- **WORK REQUEST**
Output the data below in full, character for character.

- **DATA SHOWN**
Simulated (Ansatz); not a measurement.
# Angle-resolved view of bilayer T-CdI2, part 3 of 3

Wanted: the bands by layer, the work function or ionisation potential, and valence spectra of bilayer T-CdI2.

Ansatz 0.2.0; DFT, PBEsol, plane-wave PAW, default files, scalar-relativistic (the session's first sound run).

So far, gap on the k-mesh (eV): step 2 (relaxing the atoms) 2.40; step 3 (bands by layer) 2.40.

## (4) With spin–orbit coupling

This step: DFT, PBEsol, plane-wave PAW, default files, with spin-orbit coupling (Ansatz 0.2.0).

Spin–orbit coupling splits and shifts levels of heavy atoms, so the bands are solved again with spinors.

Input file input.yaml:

- **PROBLEM SOLUTION**
Simulated (Ansatz); not a measurement.
# Angle-resolved view of bilayer T-CdI2, part 3 of 3

Wanted: the bands by layer, the work function or ionisation potential, and valence spectra of bilayer T-CdI2.

Ansatz 0.2.0; DFT, PBEsol, plane-wave PAW, default files, scalar-relativistic (the session's first sound run).

So far, gap on the k-mesh (eV): step 2 (relaxing the atoms) 2.40; step 3 (bands by layer) 2.40.

## (4) With spin–orbit coupling

This step: DFT, PBEsol, plane-wave PAW, default files, with spin-orbit coupling (Ansatz 0.2.0).

Spin–orbit coupling splits and shifts levels of heavy atoms, so the bands are solved again with spinors.

Input file input.yaml:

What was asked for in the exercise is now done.